▸ Exercise: Send every record back word for word.

▸ Data to examine:
******

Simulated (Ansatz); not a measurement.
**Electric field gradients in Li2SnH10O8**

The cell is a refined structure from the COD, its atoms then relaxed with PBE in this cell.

******

▸ Answer box:
Simulated (Ansatz); not a measurement.
**Electric field gradients in Li2SnH10O8**

The cell is a refined structure from the COD, its atoms then relaxed with PBE in this cell.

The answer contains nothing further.